Assignment | The data below is to be set down again exactly as written.

BEGIN Data provided

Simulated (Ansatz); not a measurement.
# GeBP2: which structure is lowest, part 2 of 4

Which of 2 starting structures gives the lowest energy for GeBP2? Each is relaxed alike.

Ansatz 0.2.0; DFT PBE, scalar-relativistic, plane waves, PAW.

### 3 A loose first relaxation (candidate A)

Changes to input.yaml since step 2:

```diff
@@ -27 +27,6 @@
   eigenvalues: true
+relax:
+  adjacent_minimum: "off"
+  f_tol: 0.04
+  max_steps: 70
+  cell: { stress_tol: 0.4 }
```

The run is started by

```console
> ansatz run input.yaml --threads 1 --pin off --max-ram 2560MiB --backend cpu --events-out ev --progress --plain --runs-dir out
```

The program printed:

END Data provided

Exercise output |
Simulated (Ansatz); not a measurement.
# GeBP2: which structure is lowest, part 2 of 4

Which of 2 starting structures gives the lowest energy for GeBP2? Each is relaxed alike.

Ansatz 0.2.0; DFT PBE, scalar-relativistic, plane waves, PAW.

### 3 A loose first relaxation (candidate A)

Changes to input.yaml since step 2:

```diff
@@ -27 +27,6 @@
   eigenvalues: true
+relax:
+  adjacent_minimum: "off"
+  f_tol: 0.04
+  max_steps: 70
+  cell: { stress_tol: 0.4 }
```

The run is started by

```console
> ansatz run input.yaml --threads 1 --pin off --max-ram 2560MiB --backend cpu --events-out ev --progress --plain --runs-dir out
```

The program printed:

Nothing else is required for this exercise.